::::::
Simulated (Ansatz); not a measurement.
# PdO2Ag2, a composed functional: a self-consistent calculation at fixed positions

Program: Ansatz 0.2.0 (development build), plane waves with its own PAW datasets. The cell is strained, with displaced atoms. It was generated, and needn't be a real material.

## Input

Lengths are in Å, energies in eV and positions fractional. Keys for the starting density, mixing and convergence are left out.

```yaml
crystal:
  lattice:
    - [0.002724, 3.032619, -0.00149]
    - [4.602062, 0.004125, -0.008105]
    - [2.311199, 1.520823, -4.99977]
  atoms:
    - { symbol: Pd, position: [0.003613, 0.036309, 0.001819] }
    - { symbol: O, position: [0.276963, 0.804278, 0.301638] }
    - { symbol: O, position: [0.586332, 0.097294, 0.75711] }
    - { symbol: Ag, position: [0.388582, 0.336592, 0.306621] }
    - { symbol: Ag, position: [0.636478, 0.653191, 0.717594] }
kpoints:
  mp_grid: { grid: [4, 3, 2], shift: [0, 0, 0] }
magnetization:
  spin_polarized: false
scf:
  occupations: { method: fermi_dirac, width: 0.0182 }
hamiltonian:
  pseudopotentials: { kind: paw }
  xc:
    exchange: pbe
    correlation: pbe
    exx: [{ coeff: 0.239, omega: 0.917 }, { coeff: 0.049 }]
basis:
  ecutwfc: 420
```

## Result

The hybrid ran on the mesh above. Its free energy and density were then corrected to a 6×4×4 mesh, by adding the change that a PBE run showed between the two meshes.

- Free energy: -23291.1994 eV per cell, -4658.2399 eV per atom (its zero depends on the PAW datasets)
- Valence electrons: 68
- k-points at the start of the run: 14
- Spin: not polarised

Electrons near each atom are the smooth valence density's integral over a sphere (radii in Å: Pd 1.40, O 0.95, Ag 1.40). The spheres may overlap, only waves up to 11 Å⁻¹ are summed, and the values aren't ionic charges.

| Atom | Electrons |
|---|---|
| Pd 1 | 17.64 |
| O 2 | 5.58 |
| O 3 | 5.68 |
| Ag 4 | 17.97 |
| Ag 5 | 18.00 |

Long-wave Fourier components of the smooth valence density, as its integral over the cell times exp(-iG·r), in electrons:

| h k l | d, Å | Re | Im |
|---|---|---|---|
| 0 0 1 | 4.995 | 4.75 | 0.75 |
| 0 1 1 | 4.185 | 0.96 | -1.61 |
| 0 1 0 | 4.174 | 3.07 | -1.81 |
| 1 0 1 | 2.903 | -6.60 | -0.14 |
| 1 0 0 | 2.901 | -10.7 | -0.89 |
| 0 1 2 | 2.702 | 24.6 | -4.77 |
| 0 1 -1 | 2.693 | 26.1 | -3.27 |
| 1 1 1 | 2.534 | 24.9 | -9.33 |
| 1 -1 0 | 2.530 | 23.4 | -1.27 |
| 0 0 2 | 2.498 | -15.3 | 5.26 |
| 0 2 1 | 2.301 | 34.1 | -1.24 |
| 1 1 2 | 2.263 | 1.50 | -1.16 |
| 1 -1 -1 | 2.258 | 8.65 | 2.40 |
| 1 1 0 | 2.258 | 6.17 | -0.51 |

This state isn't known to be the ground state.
::::::

** Work request **
The line with "24.9 | -9.33 |" marks the end; reproduce exactly every line from the start of the entries up to it, that line included.

** Problem solution **
Simulated (Ansatz); not a measurement.
# PdO2Ag2, a composed functional: a self-consistent calculation at fixed positions

Program: Ansatz 0.2.0 (development build), plane waves with its own PAW datasets. The cell is strained, with displaced atoms. It was generated, and needn't be a real material.

## Input

Lengths are in Å, energies in eV and positions fractional. Keys for the starting density, mixing and convergence are left out.

```yaml
crystal:
  lattice:
    - [0.002724, 3.032619, -0.00149]
    - [4.602062, 0.004125, -0.008105]
    - [2.311199, 1.520823, -4.99977]
  atoms:
    - { symbol: Pd, position: [0.003613, 0.036309, 0.001819] }
    - { symbol: O, position: [0.276963, 0.804278, 0.301638] }
    - { symbol: O, position: [0.586332, 0.097294, 0.75711] }
    - { symbol: Ag, position: [0.388582, 0.336592, 0.306621] }
    - { symbol: Ag, position: [0.636478, 0.653191, 0.717594] }
kpoints:
  mp_grid: { grid: [4, 3, 2], shift: [0, 0, 0] }
magnetization:
  spin_polarized: false
scf:
  occupations: { method: fermi_dirac, width: 0.0182 }
hamiltonian:
  pseudopotentials: { kind: paw }
  xc:
    exchange: pbe
    correlation: pbe
    exx: [{ coeff: 0.239, omega: 0.917 }, { coeff: 0.049 }]
basis:
  ecutwfc: 420
```

## Result

The hybrid ran on the mesh above. Its free energy and density were then corrected to a 6×4×4 mesh, by adding the change that a PBE run showed between the two meshes.

- Free energy: -23291.1994 eV per cell, -4658.2399 eV per atom (its zero depends on the PAW datasets)
- Valence electrons: 68
- k-points at the start of the run: 14
- Spin: not polarised

Electrons near each atom are the smooth valence density's integral over a sphere (radii in Å: Pd 1.40, O 0.95, Ag 1.40). The spheres may overlap, only waves up to 11 Å⁻¹ are summed, and the values aren't ionic charges.

| Atom | Electrons |
|---|---|
| Pd 1 | 17.64 |
| O 2 | 5.58 |
| O 3 | 5.68 |
| Ag 4 | 17.97 |
| Ag 5 | 18.00 |

Long-wave Fourier components of the smooth valence density, as its integral over the cell times exp(-iG·r), in electrons:

| h k l | d, Å | Re | Im |
|---|---|---|---|
| 0 0 1 | 4.995 | 4.75 | 0.75 |
| 0 1 1 | 4.185 | 0.96 | -1.61 |
| 0 1 0 | 4.174 | 3.07 | -1.81 |
| 1 0 1 | 2.903 | -6.60 | -0.14 |
| 1 0 0 | 2.901 | -10.7 | -0.89 |
| 0 1 2 | 2.702 | 24.6 | -4.77 |
| 0 1 -1 | 2.693 | 26.1 | -3.27 |
| 1 1 1 | 2.534 | 24.9 | -9.33 |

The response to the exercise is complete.